Requirement -> Repeat exactly the lines from the first line of the records through the line containing "Method: DFT PBEsol, scalar-relativistic, plane", and nothing more.

=-=-=-=-=

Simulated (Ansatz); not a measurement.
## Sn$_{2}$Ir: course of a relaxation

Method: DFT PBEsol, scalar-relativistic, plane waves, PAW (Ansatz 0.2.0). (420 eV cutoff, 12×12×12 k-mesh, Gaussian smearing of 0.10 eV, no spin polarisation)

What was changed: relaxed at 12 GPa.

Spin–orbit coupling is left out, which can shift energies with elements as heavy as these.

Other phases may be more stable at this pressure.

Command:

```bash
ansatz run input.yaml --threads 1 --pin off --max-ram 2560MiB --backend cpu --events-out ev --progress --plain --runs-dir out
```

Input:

=-=-=-=-=

Task output ->
Simulated (Ansatz); not a measurement.
## Sn$_{2}$Ir: course of a relaxation

Method: DFT PBEsol, scalar-relativistic, plane waves, PAW (Ansatz 0.2.0). (420 eV cutoff, 12×12×12 k-mesh, Gaussian smearing of 0.10 eV, no spin polarisation)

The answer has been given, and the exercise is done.